Action item >>
Here the job is to return only the lines of the material, exactly, from the first one to the line with "# O on a Ta(111)".

Excerpted data >>
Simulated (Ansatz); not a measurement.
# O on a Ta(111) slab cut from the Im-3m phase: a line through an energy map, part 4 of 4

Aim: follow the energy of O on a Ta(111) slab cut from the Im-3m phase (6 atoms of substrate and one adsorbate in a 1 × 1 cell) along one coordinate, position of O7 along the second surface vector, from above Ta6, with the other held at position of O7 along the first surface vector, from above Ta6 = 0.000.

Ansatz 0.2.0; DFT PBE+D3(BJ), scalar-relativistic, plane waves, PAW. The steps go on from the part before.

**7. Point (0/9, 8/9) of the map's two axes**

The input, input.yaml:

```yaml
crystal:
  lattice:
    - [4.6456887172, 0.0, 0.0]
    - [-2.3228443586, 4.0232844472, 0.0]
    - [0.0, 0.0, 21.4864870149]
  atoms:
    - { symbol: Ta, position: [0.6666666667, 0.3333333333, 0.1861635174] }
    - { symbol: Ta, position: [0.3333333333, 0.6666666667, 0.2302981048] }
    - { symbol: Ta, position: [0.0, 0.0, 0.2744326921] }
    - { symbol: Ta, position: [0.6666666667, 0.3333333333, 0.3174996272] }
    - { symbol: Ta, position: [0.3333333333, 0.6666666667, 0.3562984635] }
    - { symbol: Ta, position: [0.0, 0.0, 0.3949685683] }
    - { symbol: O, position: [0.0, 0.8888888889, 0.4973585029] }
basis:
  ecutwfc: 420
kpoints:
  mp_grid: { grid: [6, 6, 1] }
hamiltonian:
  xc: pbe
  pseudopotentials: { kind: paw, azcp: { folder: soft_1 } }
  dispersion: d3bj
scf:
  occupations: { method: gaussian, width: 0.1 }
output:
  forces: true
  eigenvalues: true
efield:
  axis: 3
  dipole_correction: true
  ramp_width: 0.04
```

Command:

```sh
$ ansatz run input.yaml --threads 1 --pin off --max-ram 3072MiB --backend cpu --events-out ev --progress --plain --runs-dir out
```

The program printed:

Worked solution >>
Simulated (Ansatz); not a measurement.
# O on a Ta(111) slab cut from the Im-3m phase: a line through an energy map, part 4 of 4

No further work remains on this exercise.